- _PROVIDED INFORMATION_:
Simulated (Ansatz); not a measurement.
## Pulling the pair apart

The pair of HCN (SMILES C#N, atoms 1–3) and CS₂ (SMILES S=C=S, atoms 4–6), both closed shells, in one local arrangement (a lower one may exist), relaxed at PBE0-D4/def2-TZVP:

- _REQUIREMENT_: Output each of the records exactly as it stands above.

- _REPLY_:
Simulated (Ansatz); not a measurement.
## Pulling the pair apart

The pair of HCN (SMILES C#N, atoms 1–3) and CS₂ (SMILES S=C=S, atoms 4–6), both closed shells, in one local arrangement (a lower one may exist), relaxed at PBE0-D4/def2-TZVP:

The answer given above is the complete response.